* _WORK INSTRUCTION_: Every record that follows must be given again exactly.

========

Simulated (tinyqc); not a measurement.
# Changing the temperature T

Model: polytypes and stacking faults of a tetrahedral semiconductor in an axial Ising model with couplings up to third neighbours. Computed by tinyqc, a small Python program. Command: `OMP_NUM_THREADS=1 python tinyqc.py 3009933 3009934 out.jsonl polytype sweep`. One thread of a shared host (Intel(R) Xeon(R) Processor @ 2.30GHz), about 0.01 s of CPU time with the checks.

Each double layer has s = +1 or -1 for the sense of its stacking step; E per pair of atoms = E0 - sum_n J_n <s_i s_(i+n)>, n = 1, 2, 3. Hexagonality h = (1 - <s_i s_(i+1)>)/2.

========

* _EXERCISE ANSWER_:
Simulated (tinyqc); not a measurement.
# Changing the temperature T

Model: polytypes and stacking faults of a tetrahedral semiconductor in an axial Ising model with couplings up to third neighbours. Computed by tinyqc, a small Python program. Command: `OMP_NUM_THREADS=1 python tinyqc.py 3009933 3009934 out.jsonl polytype sweep`. One thread of a shared host (Intel(R) Xeon(R) Processor @ 2.30GHz), about 0.01 s of CPU time with the checks.

Each double layer has s = +1 or -1 for the sense of its stacking step; E per pair of atoms = E0 - sum_n J_n <s_i s_(i+n)>, n = 1, 2, 3. Hexagonality h = (1 - <s_i s_(i+1)>)/2.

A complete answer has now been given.